ASSIGNMENT:
Reproduce exactly the opening lines of the listing, stopping after the line that contains "A k mesh can" and including it.

-- INPUT DATA follows --
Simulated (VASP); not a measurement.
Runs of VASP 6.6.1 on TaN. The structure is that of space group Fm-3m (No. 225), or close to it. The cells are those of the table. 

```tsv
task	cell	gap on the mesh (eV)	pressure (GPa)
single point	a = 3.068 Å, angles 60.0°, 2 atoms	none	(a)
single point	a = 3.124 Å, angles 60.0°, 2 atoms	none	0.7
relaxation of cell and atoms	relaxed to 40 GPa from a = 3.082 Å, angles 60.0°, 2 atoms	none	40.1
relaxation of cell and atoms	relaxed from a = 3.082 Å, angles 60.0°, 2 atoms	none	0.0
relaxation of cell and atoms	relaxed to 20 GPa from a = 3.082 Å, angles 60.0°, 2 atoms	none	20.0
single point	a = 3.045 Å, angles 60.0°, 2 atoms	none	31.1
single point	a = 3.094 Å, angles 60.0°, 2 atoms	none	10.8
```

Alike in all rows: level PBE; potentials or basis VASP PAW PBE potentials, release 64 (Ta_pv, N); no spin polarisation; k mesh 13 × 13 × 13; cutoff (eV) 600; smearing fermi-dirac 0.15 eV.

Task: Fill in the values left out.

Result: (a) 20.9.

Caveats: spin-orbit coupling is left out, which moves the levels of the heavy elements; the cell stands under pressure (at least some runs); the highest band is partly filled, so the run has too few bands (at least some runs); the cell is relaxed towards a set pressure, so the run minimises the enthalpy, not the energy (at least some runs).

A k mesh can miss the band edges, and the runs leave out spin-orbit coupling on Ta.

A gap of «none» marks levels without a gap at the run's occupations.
-- INPUT DATA concluded --

EXPECTED ANSWER:
Simulated (VASP); not a measurement.
Runs of VASP 6.6.1 on TaN. The structure is that of space group Fm-3m (No. 225), or close to it. The cells are those of the table. 

```tsv
task	cell	gap on the mesh (eV)	pressure (GPa)
single point	a = 3.068 Å, angles 60.0°, 2 atoms	none	(a)
single point	a = 3.124 Å, angles 60.0°, 2 atoms	none	0.7
relaxation of cell and atoms	relaxed to 40 GPa from a = 3.082 Å, angles 60.0°, 2 atoms	none	40.1
relaxation of cell and atoms	relaxed from a = 3.082 Å, angles 60.0°, 2 atoms	none	0.0
relaxation of cell and atoms	relaxed to 20 GPa from a = 3.082 Å, angles 60.0°, 2 atoms	none	20.0
single point	a = 3.045 Å, angles 60.0°, 2 atoms	none	31.1
single point	a = 3.094 Å, angles 60.0°, 2 atoms	none	10.8
```

Alike in all rows: level PBE; potentials or basis VASP PAW PBE potentials, release 64 (Ta_pv, N); no spin polarisation; k mesh 13 × 13 × 13; cutoff (eV) 600; smearing fermi-dirac 0.15 eV.

Task: Fill in the values left out.

Result: (a) 20.9.

Caveats: spin-orbit coupling is left out, which moves the levels of the heavy elements; the cell stands under pressure (at least some runs); the highest band is partly filled, so the run has too few bands (at least some runs); the cell is relaxed towards a set pressure, so the run minimises the enthalpy, not the energy (at least some runs).

A k mesh can miss the band edges, and the runs leave out spin-orbit coupling on Ta.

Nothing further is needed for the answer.